*REQUIREMENT*
Would you write out all of the data exactly as it appears below?

*GIVEN INFORMATION*
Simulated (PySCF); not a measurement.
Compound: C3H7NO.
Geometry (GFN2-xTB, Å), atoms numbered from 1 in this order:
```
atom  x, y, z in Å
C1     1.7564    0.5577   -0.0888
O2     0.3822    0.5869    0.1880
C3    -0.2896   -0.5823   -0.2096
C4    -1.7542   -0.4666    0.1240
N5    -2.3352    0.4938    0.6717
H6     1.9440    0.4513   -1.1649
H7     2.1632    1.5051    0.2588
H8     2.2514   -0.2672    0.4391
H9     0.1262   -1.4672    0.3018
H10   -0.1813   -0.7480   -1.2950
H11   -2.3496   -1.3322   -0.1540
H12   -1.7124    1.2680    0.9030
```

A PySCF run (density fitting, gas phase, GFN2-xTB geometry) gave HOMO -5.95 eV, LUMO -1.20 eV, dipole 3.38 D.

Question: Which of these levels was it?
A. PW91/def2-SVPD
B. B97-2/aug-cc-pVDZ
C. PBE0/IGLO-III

*EXERCISE OUTPUT*
Simulated (PySCF); not a measurement.
Compound: C3H7NO.
Geometry (GFN2-xTB, Å), atoms numbered from 1 in this order:
```
atom  x, y, z in Å
C1     1.7564    0.5577   -0.0888
O2     0.3822    0.5869    0.1880
C3    -0.2896   -0.5823   -0.2096
C4    -1.7542   -0.4666    0.1240
N5    -2.3352    0.4938    0.6717
H6     1.9440    0.4513   -1.1649
H7     2.1632    1.5051    0.2588
H8     2.2514   -0.2672    0.4391
H9     0.1262   -1.4672    0.3018
H10   -0.1813   -0.7480   -1.2950
H11   -2.3496   -1.3322   -0.1540
H12   -1.7124    1.2680    0.9030
```

A PySCF run (density fitting, gas phase, GFN2-xTB geometry) gave HOMO -5.95 eV, LUMO -1.20 eV, dipole 3.38 D.

Question: Which of these levels was it?
A. PW91/def2-SVPD
B. B97-2/aug-cc-pVDZ
C. PBE0/IGLO-III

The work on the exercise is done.